▶ _BRIEF_: Exactly the lines starting at the line containing "# Na2Zr (built" and ending at the line containing "The structure was" are to be written out from the listing below, both included.

▶ _EXTRACTED INFORMATION_:
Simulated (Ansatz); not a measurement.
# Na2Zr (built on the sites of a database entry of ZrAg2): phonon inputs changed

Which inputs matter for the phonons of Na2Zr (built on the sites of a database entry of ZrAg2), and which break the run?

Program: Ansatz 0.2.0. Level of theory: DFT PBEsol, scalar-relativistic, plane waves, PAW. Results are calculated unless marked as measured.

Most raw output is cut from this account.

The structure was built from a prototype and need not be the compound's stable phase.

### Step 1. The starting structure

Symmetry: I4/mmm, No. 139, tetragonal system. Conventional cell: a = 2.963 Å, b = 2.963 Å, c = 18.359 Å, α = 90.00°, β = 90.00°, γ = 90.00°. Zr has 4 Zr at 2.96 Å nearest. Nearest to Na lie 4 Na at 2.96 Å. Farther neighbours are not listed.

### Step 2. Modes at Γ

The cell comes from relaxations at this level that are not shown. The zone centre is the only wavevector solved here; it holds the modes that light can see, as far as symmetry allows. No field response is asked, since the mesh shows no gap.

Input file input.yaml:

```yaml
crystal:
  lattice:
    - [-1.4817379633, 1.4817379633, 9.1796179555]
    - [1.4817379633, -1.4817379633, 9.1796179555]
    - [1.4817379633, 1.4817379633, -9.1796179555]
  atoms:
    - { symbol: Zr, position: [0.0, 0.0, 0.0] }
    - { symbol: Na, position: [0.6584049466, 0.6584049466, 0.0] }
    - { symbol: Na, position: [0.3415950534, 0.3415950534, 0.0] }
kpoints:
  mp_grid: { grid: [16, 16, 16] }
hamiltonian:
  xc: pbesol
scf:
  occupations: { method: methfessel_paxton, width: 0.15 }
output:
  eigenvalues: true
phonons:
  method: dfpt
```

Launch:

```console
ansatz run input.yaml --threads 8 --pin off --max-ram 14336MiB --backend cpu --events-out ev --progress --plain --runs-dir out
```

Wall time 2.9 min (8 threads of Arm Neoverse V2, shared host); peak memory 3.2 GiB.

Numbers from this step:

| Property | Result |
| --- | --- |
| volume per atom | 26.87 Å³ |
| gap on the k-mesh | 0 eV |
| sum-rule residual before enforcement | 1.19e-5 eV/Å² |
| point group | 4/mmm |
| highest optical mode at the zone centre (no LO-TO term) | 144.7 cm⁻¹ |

▶ _EXERCISE ANSWER_:
# Na2Zr (built on the sites of a database entry of ZrAg2): phonon inputs changed

Which inputs matter for the phonons of Na2Zr (built on the sites of a database entry of ZrAg2), and which break the run?

Program: Ansatz 0.2.0. Level of theory: DFT PBEsol, scalar-relativistic, plane waves, PAW. Results are calculated unless marked as measured.

Most raw output is cut from this account.

The structure was built from a prototype and need not be the compound's stable phase.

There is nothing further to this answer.